» **Dataset entries**:
::::::::::
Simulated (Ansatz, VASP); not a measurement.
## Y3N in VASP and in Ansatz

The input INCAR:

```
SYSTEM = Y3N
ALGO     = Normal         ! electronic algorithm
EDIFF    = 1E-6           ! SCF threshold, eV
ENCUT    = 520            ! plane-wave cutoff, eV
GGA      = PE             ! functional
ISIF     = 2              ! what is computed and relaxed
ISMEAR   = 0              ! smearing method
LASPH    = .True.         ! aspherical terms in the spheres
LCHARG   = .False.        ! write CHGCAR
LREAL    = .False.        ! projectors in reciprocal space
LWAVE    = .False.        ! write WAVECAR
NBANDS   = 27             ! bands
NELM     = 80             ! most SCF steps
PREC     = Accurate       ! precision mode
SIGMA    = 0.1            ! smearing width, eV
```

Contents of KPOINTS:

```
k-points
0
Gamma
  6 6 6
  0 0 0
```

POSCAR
::::::::::

» **Activity**: The response should be an exact copy of every line above.

» **Answer space**:
Simulated (Ansatz, VASP); not a measurement.
## Y3N in VASP and in Ansatz

The input INCAR:

```
SYSTEM = Y3N
ALGO     = Normal         ! electronic algorithm
EDIFF    = 1E-6           ! SCF threshold, eV
ENCUT    = 520            ! plane-wave cutoff, eV
GGA      = PE             ! functional
ISIF     = 2              ! what is computed and relaxed
ISMEAR   = 0              ! smearing method
LASPH    = .True.         ! aspherical terms in the spheres
LCHARG   = .False.        ! write CHGCAR
LREAL    = .False.        ! projectors in reciprocal space
LWAVE    = .False.        ! write WAVECAR
NBANDS   = 27             ! bands
NELM     = 80             ! most SCF steps
PREC     = Accurate       ! precision mode
SIGMA    = 0.1            ! smearing width, eV
```

Contents of KPOINTS:

```
k-points
0
Gamma
  6 6 6
  0 0 0
```

POSCAR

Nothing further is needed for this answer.